## ACTION ITEM:
Copy out the first line of the listing and every line after it, exactly, until you have copied the line containing "Method: Ansatz 0.2.0, DFT".

☆ ☆ ☆ ☆

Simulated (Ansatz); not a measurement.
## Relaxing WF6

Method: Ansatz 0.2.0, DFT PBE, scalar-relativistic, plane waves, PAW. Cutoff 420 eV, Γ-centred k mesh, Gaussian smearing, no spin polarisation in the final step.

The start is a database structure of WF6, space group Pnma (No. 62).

☆ ☆ ☆ ☆

## REPLY:
Simulated (Ansatz); not a measurement.
## Relaxing WF6

Method: Ansatz 0.2.0, DFT PBE, scalar-relativistic, plane waves, PAW. Cutoff 420 eV, Γ-centred k mesh, Gaussian smearing, no spin polarisation in the final step.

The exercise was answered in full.